===============

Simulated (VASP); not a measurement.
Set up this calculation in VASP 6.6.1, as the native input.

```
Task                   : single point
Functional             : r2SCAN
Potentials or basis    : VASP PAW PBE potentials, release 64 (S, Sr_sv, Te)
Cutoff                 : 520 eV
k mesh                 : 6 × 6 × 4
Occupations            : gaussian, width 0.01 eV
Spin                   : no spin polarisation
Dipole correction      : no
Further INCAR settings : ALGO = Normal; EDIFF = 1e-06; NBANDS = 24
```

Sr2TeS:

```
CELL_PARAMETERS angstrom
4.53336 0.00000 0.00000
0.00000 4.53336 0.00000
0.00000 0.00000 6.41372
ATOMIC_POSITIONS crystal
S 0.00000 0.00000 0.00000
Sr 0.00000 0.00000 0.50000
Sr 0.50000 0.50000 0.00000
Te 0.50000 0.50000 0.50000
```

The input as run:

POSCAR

===============

Work task: Give back exactly the lines from the beginning of the records through the line containing "The input as", and only those.

Expected answer:
Simulated (VASP); not a measurement.
Set up this calculation in VASP 6.6.1, as the native input.

```
Task                   : single point
Functional             : r2SCAN
Potentials or basis    : VASP PAW PBE potentials, release 64 (S, Sr_sv, Te)
Cutoff                 : 520 eV
k mesh                 : 6 × 6 × 4
Occupations            : gaussian, width 0.01 eV
Spin                   : no spin polarisation
Dipole correction      : no
Further INCAR settings : ALGO = Normal; EDIFF = 1e-06; NBANDS = 24
```

Sr2TeS:

```
CELL_PARAMETERS angstrom
4.53336 0.00000 0.00000
0.00000 4.53336 0.00000
0.00000 0.00000 6.41372
ATOMIC_POSITIONS crystal
S 0.00000 0.00000 0.00000
Sr 0.00000 0.00000 0.50000
Sr 0.50000 0.50000 0.00000
Te 0.50000 0.50000 0.50000
```

The input as run:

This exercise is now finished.